With nothing omitted, transcribe the entries exactly as written.

*** Data extracts ***
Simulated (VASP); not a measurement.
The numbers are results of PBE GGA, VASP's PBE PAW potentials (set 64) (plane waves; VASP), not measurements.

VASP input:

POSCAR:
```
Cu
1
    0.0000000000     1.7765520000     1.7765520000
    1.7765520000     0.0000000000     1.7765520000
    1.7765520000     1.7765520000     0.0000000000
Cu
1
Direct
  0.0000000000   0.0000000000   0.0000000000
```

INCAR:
*** End of Data extracts ***

▶ Answer area
Simulated (VASP); not a measurement.
The numbers are results of PBE GGA, VASP's PBE PAW potentials (set 64) (plane waves; VASP), not measurements.

VASP input:

POSCAR:
```
Cu
1
    0.0000000000     1.7765520000     1.7765520000
    1.7765520000     0.0000000000     1.7765520000
    1.7765520000     1.7765520000     0.0000000000
Cu
1
Direct
  0.0000000000   0.0000000000   0.0000000000
```

INCAR:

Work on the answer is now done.